» **Dataset**
--
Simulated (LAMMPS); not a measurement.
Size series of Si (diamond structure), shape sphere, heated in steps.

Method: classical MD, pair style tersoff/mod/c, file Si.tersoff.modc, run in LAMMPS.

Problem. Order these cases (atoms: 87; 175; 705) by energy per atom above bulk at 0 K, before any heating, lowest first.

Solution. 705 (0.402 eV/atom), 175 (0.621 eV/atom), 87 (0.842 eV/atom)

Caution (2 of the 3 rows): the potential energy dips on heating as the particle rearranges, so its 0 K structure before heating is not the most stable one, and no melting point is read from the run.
--

» **Requirement**
Up to and including the line with "Solution. 705 (0.402", repeat the data exactly, starting from its first line; nothing else belongs in the response.

» **Worked solution**
Simulated (LAMMPS); not a measurement.
Size series of Si (diamond structure), shape sphere, heated in steps.

Method: classical MD, pair style tersoff/mod/c, file Si.tersoff.modc, run in LAMMPS.

Problem. Order these cases (atoms: 87; 175; 705) by energy per atom above bulk at 0 K, before any heating, lowest first.

Solution. 705 (0.402 eV/atom), 175 (0.621 eV/atom), 87 (0.842 eV/atom)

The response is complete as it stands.